START Given entries

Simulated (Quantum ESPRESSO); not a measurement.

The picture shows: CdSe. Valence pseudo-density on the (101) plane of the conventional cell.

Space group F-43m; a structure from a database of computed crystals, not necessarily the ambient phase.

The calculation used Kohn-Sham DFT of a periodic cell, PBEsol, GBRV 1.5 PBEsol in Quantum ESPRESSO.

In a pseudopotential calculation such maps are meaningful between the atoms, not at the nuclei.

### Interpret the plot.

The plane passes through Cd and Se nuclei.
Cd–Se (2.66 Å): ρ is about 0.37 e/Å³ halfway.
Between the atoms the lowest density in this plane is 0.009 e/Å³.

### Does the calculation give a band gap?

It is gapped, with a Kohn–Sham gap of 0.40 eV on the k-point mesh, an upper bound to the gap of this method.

END Given entries

#### [Work request]
Each entry must appear again in the answer exactly as written.

#### [Response]
Simulated (Quantum ESPRESSO); not a measurement.

The picture shows: CdSe. Valence pseudo-density on the (101) plane of the conventional cell.

Space group F-43m; a structure from a database of computed crystals, not necessarily the ambient phase.

The calculation used Kohn-Sham DFT of a periodic cell, PBEsol, GBRV 1.5 PBEsol in Quantum ESPRESSO.

In a pseudopotential calculation such maps are meaningful between the atoms, not at the nuclei.

### Interpret the plot.

The plane passes through Cd and Se nuclei.
Cd–Se (2.66 Å): ρ is about 0.37 e/Å³ halfway.
Between the atoms the lowest density in this plane is 0.009 e/Å³.

### Does the calculation give a band gap?

It is gapped, with a Kohn–Sham gap of 0.40 eV on the k-point mesh, an upper bound to the gap of this method.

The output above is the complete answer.